> INPUT DATA:
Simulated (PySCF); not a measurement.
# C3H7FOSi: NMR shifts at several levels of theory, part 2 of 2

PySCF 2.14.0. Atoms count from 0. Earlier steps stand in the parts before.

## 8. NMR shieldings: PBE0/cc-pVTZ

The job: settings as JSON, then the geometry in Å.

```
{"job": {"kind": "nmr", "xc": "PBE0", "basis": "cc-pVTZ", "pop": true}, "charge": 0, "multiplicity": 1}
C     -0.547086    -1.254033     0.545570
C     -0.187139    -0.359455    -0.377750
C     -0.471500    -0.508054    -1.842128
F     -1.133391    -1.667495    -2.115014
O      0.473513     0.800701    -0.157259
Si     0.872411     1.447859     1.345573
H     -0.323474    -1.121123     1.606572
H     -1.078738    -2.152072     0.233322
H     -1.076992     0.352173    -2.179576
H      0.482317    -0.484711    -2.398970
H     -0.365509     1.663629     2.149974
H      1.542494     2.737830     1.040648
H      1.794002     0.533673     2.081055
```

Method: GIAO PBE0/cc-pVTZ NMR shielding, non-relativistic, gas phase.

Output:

> ACTIVITY: All of the records above need to be printed again exactly as they appear.

> SOLUTION:
Simulated (PySCF); not a measurement.
# C3H7FOSi: NMR shifts at several levels of theory, part 2 of 2

PySCF 2.14.0. Atoms count from 0. Earlier steps stand in the parts before.

## 8. NMR shieldings: PBE0/cc-pVTZ

The job: settings as JSON, then the geometry in Å.

```
{"job": {"kind": "nmr", "xc": "PBE0", "basis": "cc-pVTZ", "pop": true}, "charge": 0, "multiplicity": 1}
C     -0.547086    -1.254033     0.545570
C     -0.187139    -0.359455    -0.377750
C     -0.471500    -0.508054    -1.842128
F     -1.133391    -1.667495    -2.115014
O      0.473513     0.800701    -0.157259
Si     0.872411     1.447859     1.345573
H     -0.323474    -1.121123     1.606572
H     -1.078738    -2.152072     0.233322
H     -1.076992     0.352173    -2.179576
H      0.482317    -0.484711    -2.398970
H     -0.365509     1.663629     2.149974
H      1.542494     2.737830     1.040648
H      1.794002     0.533673     2.081055
```

Method: GIAO PBE0/cc-pVTZ NMR shielding, non-relativistic, gas phase.

Output:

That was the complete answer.